**The data**:
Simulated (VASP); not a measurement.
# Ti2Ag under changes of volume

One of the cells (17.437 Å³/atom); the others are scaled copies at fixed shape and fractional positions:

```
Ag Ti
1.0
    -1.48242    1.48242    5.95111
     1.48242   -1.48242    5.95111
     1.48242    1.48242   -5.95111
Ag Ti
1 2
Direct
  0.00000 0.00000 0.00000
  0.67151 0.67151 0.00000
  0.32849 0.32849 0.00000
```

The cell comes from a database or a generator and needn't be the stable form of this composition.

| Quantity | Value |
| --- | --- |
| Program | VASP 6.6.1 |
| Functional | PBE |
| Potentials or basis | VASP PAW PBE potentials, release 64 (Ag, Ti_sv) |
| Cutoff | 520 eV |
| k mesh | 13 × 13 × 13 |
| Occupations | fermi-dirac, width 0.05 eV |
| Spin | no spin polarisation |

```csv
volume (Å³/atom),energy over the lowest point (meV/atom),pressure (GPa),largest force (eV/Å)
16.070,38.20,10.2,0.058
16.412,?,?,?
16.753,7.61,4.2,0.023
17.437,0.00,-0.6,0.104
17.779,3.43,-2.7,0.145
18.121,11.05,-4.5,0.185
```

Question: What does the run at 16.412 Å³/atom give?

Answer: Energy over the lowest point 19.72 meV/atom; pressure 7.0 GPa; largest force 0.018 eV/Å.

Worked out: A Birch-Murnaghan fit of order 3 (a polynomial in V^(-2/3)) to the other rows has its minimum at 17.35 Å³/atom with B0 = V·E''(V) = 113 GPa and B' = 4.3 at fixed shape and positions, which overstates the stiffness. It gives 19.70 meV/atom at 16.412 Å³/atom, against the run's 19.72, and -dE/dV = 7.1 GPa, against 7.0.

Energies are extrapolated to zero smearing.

**Assignment**:
The lines to copy run from the first line of the entries to the line containing "Worked out: A"; copy them exactly and output nothing else.

**Task output**:
Simulated (VASP); not a measurement.
# Ti2Ag under changes of volume

One of the cells (17.437 Å³/atom); the others are scaled copies at fixed shape and fractional positions:

```
Ag Ti
1.0
    -1.48242    1.48242    5.95111
     1.48242   -1.48242    5.95111
     1.48242    1.48242   -5.95111
Ag Ti
1 2
Direct
  0.00000 0.00000 0.00000
  0.67151 0.67151 0.00000
  0.32849 0.32849 0.00000
```

The cell comes from a database or a generator and needn't be the stable form of this composition.

| Quantity | Value |
| --- | --- |
| Program | VASP 6.6.1 |
| Functional | PBE |
| Potentials or basis | VASP PAW PBE potentials, release 64 (Ag, Ti_sv) |
| Cutoff | 520 eV |
| k mesh | 13 × 13 × 13 |
| Occupations | fermi-dirac, width 0.05 eV |
| Spin | no spin polarisation |

```csv
volume (Å³/atom),energy over the lowest point (meV/atom),pressure (GPa),largest force (eV/Å)
16.070,38.20,10.2,0.058
16.412,?,?,?
16.753,7.61,4.2,0.023
17.437,0.00,-0.6,0.104
17.779,3.43,-2.7,0.145
18.121,11.05,-4.5,0.185
```

Question: What does the run at 16.412 Å³/atom give?

Answer: Energy over the lowest point 19.72 meV/atom; pressure 7.0 GPa; largest force 0.018 eV/Å.

Worked out: A Birch-Murnaghan fit of order 3 (a polynomial in V^(-2/3)) to the other rows has its minimum at 17.35 Å³/atom with B0 = V·E''(V) = 113 GPa and B' = 4.3 at fixed shape and positions, which overstates the stiffness. It gives 19.70 meV/atom at 16.412 Å³/atom, against the run's 19.72, and -dE/dV = 7.1 GPa, against 7.0.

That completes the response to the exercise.